___ Data excerpts ___

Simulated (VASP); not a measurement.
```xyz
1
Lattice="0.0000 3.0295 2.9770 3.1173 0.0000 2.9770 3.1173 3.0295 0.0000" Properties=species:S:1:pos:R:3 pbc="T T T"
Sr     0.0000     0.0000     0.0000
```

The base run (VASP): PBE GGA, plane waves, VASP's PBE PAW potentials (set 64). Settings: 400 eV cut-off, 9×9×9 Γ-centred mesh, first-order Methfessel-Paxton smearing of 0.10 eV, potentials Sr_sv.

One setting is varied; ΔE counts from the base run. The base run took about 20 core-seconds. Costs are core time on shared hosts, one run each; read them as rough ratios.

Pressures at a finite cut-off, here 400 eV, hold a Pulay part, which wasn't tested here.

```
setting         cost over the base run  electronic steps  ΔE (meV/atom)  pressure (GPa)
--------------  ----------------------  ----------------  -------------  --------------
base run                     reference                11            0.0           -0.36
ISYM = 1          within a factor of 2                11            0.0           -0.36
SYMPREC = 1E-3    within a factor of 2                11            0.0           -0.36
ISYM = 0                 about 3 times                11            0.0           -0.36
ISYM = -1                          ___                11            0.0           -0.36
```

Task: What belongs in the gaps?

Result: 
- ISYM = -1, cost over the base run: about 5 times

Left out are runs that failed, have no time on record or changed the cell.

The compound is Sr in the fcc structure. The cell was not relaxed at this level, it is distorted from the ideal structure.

___

**Activity**
Would you please repeat exactly the lines above, starting at the line with "One setting is" and stopping at the line with "Left out are", both included?

**Response area**
One setting is varied; ΔE counts from the base run. The base run took about 20 core-seconds. Costs are core time on shared hosts, one run each; read them as rough ratios.

Pressures at a finite cut-off, here 400 eV, hold a Pulay part, which wasn't tested here.

```
setting         cost over the base run  electronic steps  ΔE (meV/atom)  pressure (GPa)
--------------  ----------------------  ----------------  -------------  --------------
base run                     reference                11            0.0           -0.36
ISYM = 1          within a factor of 2                11            0.0           -0.36
SYMPREC = 1E-3    within a factor of 2                11            0.0           -0.36
ISYM = 0                 about 3 times                11            0.0           -0.36
ISYM = -1                          ___                11            0.0           -0.36
```

Task: What belongs in the gaps?

Result: 
- ISYM = -1, cost over the base run: about 5 times

Left out are runs that failed, have no time on record or changed the cell.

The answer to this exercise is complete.